+--

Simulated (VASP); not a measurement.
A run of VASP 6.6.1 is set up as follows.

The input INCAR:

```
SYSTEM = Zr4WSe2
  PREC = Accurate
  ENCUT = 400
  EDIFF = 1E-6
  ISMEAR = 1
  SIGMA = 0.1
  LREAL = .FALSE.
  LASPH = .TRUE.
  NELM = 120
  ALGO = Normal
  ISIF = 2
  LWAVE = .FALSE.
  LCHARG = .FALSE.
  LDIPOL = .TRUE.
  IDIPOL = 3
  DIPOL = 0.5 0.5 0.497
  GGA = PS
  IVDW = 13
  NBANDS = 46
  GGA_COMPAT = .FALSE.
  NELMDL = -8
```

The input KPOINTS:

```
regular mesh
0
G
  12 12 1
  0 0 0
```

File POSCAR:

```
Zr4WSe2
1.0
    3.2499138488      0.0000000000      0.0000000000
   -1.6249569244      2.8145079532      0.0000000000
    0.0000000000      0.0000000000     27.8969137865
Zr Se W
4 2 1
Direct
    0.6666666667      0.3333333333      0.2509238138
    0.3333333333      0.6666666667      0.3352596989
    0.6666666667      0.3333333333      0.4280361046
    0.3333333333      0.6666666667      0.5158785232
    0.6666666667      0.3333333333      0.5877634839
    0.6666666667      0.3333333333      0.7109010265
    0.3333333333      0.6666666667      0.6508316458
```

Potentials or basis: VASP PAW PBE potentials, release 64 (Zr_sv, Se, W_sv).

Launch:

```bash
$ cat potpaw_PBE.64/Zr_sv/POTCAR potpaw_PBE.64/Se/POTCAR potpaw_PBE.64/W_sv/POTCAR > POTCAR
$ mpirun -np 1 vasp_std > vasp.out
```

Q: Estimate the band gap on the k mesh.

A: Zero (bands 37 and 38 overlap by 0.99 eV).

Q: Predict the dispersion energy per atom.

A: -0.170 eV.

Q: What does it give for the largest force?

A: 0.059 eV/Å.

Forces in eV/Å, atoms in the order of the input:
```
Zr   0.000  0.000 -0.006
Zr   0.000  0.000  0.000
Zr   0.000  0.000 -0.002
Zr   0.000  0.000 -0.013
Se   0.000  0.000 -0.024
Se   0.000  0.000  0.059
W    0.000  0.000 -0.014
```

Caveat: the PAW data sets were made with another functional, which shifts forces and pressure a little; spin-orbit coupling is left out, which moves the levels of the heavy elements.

+--

▸ Assignment: Word for word, restate the data above from its first line down to and including the line with "A: 0.059 eV/Å.".

▸ Problem solution:
Simulated (VASP); not a measurement.
A run of VASP 6.6.1 is set up as follows.

The input INCAR:

```
SYSTEM = Zr4WSe2
  PREC = Accurate
  ENCUT = 400
  EDIFF = 1E-6
  ISMEAR = 1
  SIGMA = 0.1
  LREAL = .FALSE.
  LASPH = .TRUE.
  NELM = 120
  ALGO = Normal
  ISIF = 2
  LWAVE = .FALSE.
  LCHARG = .FALSE.
  LDIPOL = .TRUE.
  IDIPOL = 3
  DIPOL = 0.5 0.5 0.497
  GGA = PS
  IVDW = 13
  NBANDS = 46
  GGA_COMPAT = .FALSE.
  NELMDL = -8
```

The input KPOINTS:

```
regular mesh
0
G
  12 12 1
  0 0 0
```

File POSCAR:

```
Zr4WSe2
1.0
    3.2499138488      0.0000000000      0.0000000000
   -1.6249569244      2.8145079532      0.0000000000
    0.0000000000      0.0000000000     27.8969137865
Zr Se W
4 2 1
Direct
    0.6666666667      0.3333333333      0.2509238138
    0.3333333333      0.6666666667      0.3352596989
    0.6666666667      0.3333333333      0.4280361046
    0.3333333333      0.6666666667      0.5158785232
    0.6666666667      0.3333333333      0.5877634839
    0.6666666667      0.3333333333      0.7109010265
    0.3333333333      0.6666666667      0.6508316458
```

Potentials or basis: VASP PAW PBE potentials, release 64 (Zr_sv, Se, W_sv).

Launch:

```bash
$ cat potpaw_PBE.64/Zr_sv/POTCAR potpaw_PBE.64/Se/POTCAR potpaw_PBE.64/W_sv/POTCAR > POTCAR
$ mpirun -np 1 vasp_std > vasp.out
```

Q: Estimate the band gap on the k mesh.

A: Zero (bands 37 and 38 overlap by 0.99 eV).

Q: Predict the dispersion energy per atom.

A: -0.170 eV.

Q: What does it give for the largest force?

A: 0.059 eV/Å.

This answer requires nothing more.